━━━━
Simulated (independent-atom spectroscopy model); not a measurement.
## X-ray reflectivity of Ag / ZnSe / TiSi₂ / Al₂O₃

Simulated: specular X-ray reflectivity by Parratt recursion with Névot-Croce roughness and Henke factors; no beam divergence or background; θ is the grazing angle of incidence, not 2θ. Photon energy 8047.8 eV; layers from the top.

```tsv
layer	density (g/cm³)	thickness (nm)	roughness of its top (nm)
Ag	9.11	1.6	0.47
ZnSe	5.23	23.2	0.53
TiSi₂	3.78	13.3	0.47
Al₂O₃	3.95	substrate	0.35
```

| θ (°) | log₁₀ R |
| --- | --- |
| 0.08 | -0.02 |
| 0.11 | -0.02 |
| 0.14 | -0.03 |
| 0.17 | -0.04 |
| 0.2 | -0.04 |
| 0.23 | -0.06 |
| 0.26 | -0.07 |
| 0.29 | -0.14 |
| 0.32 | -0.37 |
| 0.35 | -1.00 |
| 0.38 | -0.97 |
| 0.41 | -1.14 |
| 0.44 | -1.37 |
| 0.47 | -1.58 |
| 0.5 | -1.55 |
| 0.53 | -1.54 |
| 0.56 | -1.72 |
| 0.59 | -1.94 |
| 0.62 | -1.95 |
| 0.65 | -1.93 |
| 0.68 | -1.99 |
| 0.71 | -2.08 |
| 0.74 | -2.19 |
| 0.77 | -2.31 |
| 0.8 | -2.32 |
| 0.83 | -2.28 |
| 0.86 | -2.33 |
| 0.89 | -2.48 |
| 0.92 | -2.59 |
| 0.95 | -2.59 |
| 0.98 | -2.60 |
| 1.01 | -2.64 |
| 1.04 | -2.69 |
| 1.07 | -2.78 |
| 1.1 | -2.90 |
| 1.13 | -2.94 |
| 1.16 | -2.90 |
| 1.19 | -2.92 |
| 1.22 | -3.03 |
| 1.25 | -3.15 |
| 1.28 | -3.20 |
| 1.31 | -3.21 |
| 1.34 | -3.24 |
━━━━

TASK ITEM: Reproduce exactly every line that sits between the start of the entries and the line bearing "1.31 | -3.21 |", counting both of those lines.

YOUR SOLUTION:
Simulated (independent-atom spectroscopy model); not a measurement.
## X-ray reflectivity of Ag / ZnSe / TiSi₂ / Al₂O₃

Simulated: specular X-ray reflectivity by Parratt recursion with Névot-Croce roughness and Henke factors; no beam divergence or background; θ is the grazing angle of incidence, not 2θ. Photon energy 8047.8 eV; layers from the top.

```tsv
layer	density (g/cm³)	thickness (nm)	roughness of its top (nm)
Ag	9.11	1.6	0.47
ZnSe	5.23	23.2	0.53
TiSi₂	3.78	13.3	0.47
Al₂O₃	3.95	substrate	0.35
```

| θ (°) | log₁₀ R |
| --- | --- |
| 0.08 | -0.02 |
| 0.11 | -0.02 |
| 0.14 | -0.03 |
| 0.17 | -0.04 |
| 0.2 | -0.04 |
| 0.23 | -0.06 |
| 0.26 | -0.07 |
| 0.29 | -0.14 |
| 0.32 | -0.37 |
| 0.35 | -1.00 |
| 0.38 | -0.97 |
| 0.41 | -1.14 |
| 0.44 | -1.37 |
| 0.47 | -1.58 |
| 0.5 | -1.55 |
| 0.53 | -1.54 |
| 0.56 | -1.72 |
| 0.59 | -1.94 |
| 0.62 | -1.95 |
| 0.65 | -1.93 |
| 0.68 | -1.99 |
| 0.71 | -2.08 |
| 0.74 | -2.19 |
| 0.77 | -2.31 |
| 0.8 | -2.32 |
| 0.83 | -2.28 |
| 0.86 | -2.33 |
| 0.89 | -2.48 |
| 0.92 | -2.59 |
| 0.95 | -2.59 |
| 0.98 | -2.60 |
| 1.01 | -2.64 |
| 1.04 | -2.69 |
| 1.07 | -2.78 |
| 1.1 | -2.90 |
| 1.13 | -2.94 |
| 1.16 | -2.90 |
| 1.19 | -2.92 |
| 1.22 | -3.03 |
| 1.25 | -3.15 |
| 1.28 | -3.20 |
| 1.31 | -3.21 |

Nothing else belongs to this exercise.